TASK ITEM » Quote verbatim the span of lines that begins the listing below and closes with the line containing "Describe the coordination of atom 2.".

*** DATA UNDER STUDY Section Begins ***

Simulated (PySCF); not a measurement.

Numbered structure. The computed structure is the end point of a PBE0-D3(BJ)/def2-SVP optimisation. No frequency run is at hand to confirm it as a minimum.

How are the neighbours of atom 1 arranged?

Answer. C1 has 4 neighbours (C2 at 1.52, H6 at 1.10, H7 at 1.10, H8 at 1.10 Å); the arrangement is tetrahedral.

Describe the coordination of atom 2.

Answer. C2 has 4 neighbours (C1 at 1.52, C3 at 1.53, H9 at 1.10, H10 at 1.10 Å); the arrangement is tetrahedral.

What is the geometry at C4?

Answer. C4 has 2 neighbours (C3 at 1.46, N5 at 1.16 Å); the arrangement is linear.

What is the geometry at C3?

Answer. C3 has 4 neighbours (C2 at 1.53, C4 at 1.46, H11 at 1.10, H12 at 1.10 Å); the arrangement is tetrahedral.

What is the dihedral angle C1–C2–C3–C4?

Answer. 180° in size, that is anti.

*** DATA UNDER STUDY Section Ends ***

TASK SOLUTION »
Simulated (PySCF); not a measurement.

Numbered structure. The computed structure is the end point of a PBE0-D3(BJ)/def2-SVP optimisation. No frequency run is at hand to confirm it as a minimum.

How are the neighbours of atom 1 arranged?

Answer. C1 has 4 neighbours (C2 at 1.52, H6 at 1.10, H7 at 1.10, H8 at 1.10 Å); the arrangement is tetrahedral.

Describe the coordination of atom 2.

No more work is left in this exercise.